Work instruction -> Send back the listing, word for word.

Entries supplied ->
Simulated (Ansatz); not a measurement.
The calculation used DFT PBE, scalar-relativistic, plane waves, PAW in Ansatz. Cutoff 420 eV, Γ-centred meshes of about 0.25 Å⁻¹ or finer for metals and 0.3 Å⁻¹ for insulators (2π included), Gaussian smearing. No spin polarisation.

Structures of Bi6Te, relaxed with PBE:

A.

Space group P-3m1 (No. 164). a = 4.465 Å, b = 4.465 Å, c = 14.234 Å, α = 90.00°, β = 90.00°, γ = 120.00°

Answer area ->
Simulated (Ansatz); not a measurement.
The calculation used DFT PBE, scalar-relativistic, plane waves, PAW in Ansatz. Cutoff 420 eV, Γ-centred meshes of about 0.25 Å⁻¹ or finer for metals and 0.3 Å⁻¹ for insulators (2π included), Gaussian smearing. No spin polarisation.

Structures of Bi6Te, relaxed with PBE:

A.

Space group P-3m1 (No. 164). a = 4.465 Å, b = 4.465 Å, c = 14.234 Å, α = 90.00°, β = 90.00°, γ = 120.00°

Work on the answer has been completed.